ENTRIES PROVIDED —
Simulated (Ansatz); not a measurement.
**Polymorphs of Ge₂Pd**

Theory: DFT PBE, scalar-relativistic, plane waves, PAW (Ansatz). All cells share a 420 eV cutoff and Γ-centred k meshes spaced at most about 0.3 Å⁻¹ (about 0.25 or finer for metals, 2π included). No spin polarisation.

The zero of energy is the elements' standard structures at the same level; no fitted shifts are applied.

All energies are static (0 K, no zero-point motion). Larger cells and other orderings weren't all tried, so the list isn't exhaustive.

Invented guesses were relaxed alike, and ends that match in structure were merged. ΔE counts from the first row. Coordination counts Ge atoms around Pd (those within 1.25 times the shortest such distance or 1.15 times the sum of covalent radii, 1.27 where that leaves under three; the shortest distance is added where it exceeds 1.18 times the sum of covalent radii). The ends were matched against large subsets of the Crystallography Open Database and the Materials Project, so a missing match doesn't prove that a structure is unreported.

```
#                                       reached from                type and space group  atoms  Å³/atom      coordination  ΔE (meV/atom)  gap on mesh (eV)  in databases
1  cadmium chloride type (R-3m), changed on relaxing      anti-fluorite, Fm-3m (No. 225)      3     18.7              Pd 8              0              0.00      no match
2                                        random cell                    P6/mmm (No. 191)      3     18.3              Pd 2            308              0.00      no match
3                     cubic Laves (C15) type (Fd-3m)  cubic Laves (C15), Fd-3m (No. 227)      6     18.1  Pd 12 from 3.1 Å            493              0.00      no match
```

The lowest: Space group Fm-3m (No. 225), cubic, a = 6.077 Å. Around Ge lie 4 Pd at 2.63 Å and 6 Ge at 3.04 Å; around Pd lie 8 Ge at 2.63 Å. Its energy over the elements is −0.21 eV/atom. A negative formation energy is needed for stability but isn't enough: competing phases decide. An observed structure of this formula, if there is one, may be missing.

WORK INSTRUCTION — All that belongs in the answer is the run of lines above from the line containing "Theory: DFT PBE, scalar-relativistic, plane" through the line containing "The zero of", exactly as written.

WRITTEN RESPONSE —
Theory: DFT PBE, scalar-relativistic, plane waves, PAW (Ansatz). All cells share a 420 eV cutoff and Γ-centred k meshes spaced at most about 0.3 Å⁻¹ (about 0.25 or finer for metals, 2π included). No spin polarisation.

The zero of energy is the elements' standard structures at the same level; no fitted shifts are applied.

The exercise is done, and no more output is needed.